Required action:
Give every line of the listing word for word, beginning at the first and including the line with "Structures of Ca3Ge: which is lowest?" as the last.

Recorded data:
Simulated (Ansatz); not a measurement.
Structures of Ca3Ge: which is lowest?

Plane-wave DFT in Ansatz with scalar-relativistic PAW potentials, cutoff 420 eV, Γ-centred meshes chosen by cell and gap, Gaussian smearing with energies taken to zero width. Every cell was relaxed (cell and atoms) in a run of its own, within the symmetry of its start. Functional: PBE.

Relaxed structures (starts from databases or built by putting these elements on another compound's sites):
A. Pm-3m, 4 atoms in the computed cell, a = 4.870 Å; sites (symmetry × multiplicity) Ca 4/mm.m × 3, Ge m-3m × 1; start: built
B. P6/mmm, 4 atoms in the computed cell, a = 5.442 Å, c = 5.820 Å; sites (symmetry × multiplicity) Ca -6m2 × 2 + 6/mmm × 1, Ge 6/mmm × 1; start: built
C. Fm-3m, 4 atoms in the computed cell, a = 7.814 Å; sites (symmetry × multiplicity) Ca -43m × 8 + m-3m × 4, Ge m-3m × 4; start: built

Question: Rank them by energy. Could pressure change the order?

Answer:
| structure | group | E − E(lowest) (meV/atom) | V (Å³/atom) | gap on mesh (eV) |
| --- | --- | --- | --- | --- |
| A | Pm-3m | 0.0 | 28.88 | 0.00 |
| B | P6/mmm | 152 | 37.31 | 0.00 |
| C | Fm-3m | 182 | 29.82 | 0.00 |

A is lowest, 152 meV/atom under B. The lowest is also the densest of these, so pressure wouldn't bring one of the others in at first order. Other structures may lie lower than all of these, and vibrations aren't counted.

Task answer:
Simulated (Ansatz); not a measurement.
Structures of Ca3Ge: which is lowest?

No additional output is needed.